§ **Dataset records**
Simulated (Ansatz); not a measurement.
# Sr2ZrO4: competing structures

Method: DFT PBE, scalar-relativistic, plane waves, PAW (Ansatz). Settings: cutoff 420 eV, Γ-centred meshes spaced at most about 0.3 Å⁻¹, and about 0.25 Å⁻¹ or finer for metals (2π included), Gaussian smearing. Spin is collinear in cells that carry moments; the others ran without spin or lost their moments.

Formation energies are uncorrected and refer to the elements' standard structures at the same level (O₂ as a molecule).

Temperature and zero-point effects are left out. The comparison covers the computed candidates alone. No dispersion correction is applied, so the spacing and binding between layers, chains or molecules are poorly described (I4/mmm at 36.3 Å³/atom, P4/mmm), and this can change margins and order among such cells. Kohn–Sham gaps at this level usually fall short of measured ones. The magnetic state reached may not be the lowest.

§ **Brief**
Output the entries above in their entirety, exactly as written.

§ **Expected answer**
Simulated (Ansatz); not a measurement.
# Sr2ZrO4: competing structures

Method: DFT PBE, scalar-relativistic, plane waves, PAW (Ansatz). Settings: cutoff 420 eV, Γ-centred meshes spaced at most about 0.3 Å⁻¹, and about 0.25 Å⁻¹ or finer for metals (2π included), Gaussian smearing. Spin is collinear in cells that carry moments; the others ran without spin or lost their moments.

Formation energies are uncorrected and refer to the elements' standard structures at the same level (O₂ as a molecule).

Temperature and zero-point effects are left out. The comparison covers the computed candidates alone. No dispersion correction is applied, so the spacing and binding between layers, chains or molecules are poorly described (I4/mmm at 36.3 Å³/atom, P4/mmm), and this can change margins and order among such cells. Kohn–Sham gaps at this level usually fall short of measured ones. The magnetic state reached may not be the lowest.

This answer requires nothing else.